● **Work task**
For this exercise, please reproduce the records below word for word, from the first line through the line with "X-ray reflectivity of TiO₂ / Al₂O₃".

········
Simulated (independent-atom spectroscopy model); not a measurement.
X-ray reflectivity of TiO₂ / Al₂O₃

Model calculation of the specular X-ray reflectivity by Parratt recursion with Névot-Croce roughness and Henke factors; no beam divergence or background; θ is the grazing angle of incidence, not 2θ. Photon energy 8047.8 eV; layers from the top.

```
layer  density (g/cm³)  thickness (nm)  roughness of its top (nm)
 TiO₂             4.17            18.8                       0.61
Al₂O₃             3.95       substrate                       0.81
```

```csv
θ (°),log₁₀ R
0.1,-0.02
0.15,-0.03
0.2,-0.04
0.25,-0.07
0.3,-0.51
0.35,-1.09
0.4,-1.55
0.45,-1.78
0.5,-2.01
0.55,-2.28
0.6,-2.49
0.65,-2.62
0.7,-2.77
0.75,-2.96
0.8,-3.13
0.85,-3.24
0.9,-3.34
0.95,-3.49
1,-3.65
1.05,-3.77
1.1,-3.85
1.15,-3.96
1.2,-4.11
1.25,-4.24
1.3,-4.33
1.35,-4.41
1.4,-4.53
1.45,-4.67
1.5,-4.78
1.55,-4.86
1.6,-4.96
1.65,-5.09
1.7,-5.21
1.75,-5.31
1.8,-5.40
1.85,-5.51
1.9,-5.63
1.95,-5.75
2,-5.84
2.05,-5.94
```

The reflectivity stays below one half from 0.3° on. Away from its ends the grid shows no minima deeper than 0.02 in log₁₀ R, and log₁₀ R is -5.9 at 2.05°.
········

● **Written reply**
Simulated (independent-atom spectroscopy model); not a measurement.
X-ray reflectivity of TiO₂ / Al₂O₃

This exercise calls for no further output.